************

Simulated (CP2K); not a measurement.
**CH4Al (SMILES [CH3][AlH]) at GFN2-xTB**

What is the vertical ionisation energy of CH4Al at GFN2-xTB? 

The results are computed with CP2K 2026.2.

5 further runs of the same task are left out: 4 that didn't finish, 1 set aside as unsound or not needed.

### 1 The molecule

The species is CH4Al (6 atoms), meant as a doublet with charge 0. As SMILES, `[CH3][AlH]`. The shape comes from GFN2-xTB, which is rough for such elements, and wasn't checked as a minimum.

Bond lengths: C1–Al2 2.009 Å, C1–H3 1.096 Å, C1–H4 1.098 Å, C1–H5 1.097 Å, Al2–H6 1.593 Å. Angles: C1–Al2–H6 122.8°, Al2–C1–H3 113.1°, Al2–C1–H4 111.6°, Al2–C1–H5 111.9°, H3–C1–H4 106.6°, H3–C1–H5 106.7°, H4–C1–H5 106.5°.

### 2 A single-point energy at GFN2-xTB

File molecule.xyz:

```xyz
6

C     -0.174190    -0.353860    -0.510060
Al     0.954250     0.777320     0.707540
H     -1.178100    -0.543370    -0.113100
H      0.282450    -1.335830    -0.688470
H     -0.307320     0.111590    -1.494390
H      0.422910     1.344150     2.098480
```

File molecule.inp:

************

> _ASSIGNMENT_
Output should match, line for line, the stretch of the material above from the line holding "5 further runs" through the line holding "The species is".

> _RESULT_
5 further runs of the same task are left out: 4 that didn't finish, 1 set aside as unsound or not needed.

### 1 The molecule

The species is CH4Al (6 atoms), meant as a doublet with charge 0. As SMILES, `[CH3][AlH]`. The shape comes from GFN2-xTB, which is rough for such elements, and wasn't checked as a minimum.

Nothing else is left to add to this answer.